## Work order
Can you quote, word for word, every line from the first line of the records below through the line containing "Ansatz 0.2.0; DFT, PBEsol, plane-wave", and nothing else?

■ ■ ■

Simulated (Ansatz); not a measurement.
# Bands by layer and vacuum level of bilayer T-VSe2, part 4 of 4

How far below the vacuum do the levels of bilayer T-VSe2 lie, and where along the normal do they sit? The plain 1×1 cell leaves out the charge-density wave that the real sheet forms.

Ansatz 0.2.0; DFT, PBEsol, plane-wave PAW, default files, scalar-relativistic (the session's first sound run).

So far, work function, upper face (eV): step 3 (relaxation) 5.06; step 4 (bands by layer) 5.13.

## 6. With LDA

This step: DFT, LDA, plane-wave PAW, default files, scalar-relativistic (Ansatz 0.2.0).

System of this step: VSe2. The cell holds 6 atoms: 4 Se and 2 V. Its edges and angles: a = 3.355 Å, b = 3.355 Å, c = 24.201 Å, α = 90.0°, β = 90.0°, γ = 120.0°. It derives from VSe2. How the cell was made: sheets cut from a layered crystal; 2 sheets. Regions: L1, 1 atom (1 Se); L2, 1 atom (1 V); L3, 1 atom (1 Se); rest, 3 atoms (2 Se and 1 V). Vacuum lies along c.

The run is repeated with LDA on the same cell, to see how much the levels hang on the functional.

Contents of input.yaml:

■ ■ ■

## Response
Simulated (Ansatz); not a measurement.
# Bands by layer and vacuum level of bilayer T-VSe2, part 4 of 4

How far below the vacuum do the levels of bilayer T-VSe2 lie, and where along the normal do they sit? The plain 1×1 cell leaves out the charge-density wave that the real sheet forms.

Ansatz 0.2.0; DFT, PBEsol, plane-wave PAW, default files, scalar-relativistic (the session's first sound run).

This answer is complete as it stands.